TASK ITEM:
Give back the full data, unchanged and complete.

▼

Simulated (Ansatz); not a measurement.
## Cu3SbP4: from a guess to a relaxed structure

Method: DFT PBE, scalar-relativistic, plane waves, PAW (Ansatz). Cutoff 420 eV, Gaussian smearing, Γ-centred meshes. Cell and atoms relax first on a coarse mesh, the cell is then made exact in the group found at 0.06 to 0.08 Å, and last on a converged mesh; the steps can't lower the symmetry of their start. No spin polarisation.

▲

TASK RESPONSE:
Simulated (Ansatz); not a measurement.
## Cu3SbP4: from a guess to a relaxed structure

Method: DFT PBE, scalar-relativistic, plane waves, PAW (Ansatz). Cutoff 420 eV, Gaussian smearing, Γ-centred meshes. Cell and atoms relax first on a coarse mesh, the cell is then made exact in the group found at 0.06 to 0.08 Å, and last on a converged mesh; the steps can't lower the symmetry of their start. No spin polarisation.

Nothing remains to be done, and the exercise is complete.